## EXERCISE:
Only the lines from the one containing "0.000 | 3.390 |" through the one containing "0.000 | -0.067 |" should be printed, exactly as they appear below, with both ends included.

## EXTRACTED ENTRIES:

== Segment start ==

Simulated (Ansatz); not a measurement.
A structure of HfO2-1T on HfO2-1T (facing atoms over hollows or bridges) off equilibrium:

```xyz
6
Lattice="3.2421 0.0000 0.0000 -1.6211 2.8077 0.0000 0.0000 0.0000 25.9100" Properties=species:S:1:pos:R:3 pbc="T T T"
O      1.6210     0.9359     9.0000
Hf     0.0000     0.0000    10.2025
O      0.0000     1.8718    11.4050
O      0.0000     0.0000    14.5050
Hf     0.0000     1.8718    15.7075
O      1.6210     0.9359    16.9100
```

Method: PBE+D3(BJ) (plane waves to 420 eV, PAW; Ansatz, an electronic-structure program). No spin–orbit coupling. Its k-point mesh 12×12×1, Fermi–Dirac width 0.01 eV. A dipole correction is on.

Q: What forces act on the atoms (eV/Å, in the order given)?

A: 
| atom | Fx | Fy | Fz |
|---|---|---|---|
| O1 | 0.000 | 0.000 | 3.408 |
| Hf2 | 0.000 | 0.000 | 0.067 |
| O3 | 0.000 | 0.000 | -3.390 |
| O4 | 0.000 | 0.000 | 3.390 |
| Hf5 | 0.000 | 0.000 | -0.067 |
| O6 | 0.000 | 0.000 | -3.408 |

== Segment end ==

## TASK RESPONSE:
| O4 | 0.000 | 0.000 | 3.390 |
| Hf5 | 0.000 | 0.000 | -0.067 |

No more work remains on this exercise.